------ Material shown

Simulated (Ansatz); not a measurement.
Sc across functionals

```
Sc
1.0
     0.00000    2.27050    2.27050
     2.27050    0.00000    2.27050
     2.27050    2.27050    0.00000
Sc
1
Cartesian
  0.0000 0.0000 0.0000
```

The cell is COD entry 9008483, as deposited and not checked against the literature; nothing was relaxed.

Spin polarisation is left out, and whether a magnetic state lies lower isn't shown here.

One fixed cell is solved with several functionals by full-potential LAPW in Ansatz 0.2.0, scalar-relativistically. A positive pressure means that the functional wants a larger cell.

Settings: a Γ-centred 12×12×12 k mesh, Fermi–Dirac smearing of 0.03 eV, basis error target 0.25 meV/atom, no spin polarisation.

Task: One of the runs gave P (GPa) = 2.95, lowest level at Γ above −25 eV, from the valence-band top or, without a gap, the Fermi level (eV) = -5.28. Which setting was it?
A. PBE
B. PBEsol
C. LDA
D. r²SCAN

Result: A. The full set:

------------

→ **Task item**: Above this task is a listing. Restate, word for word and with nothing added, the lines from the one with "The cell is" through the one with "Settings: a Γ-centred".

→ **Reply**:
The cell is COD entry 9008483, as deposited and not checked against the literature; nothing was relaxed.

Spin polarisation is left out, and whether a magnetic state lies lower isn't shown here.

One fixed cell is solved with several functionals by full-potential LAPW in Ansatz 0.2.0, scalar-relativistically. A positive pressure means that the functional wants a larger cell.

Settings: a Γ-centred 12×12×12 k mesh, Fermi–Dirac smearing of 0.03 eV, basis error target 0.25 meV/atom, no spin polarisation.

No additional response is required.